*****

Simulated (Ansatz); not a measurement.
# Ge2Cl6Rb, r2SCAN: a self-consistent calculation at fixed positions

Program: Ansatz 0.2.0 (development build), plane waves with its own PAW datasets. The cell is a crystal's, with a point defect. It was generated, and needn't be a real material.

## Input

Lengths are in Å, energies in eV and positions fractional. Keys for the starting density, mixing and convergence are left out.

*****

** WORK INSTRUCTION **
Each record above has to be set down again, exactly and completely.

** PROBLEM SOLUTION **
Simulated (Ansatz); not a measurement.
# Ge2Cl6Rb, r2SCAN: a self-consistent calculation at fixed positions

Program: Ansatz 0.2.0 (development build), plane waves with its own PAW datasets. The cell is a crystal's, with a point defect. It was generated, and needn't be a real material.

## Input

Lengths are in Å, energies in eV and positions fractional. Keys for the starting density, mixing and convergence are left out.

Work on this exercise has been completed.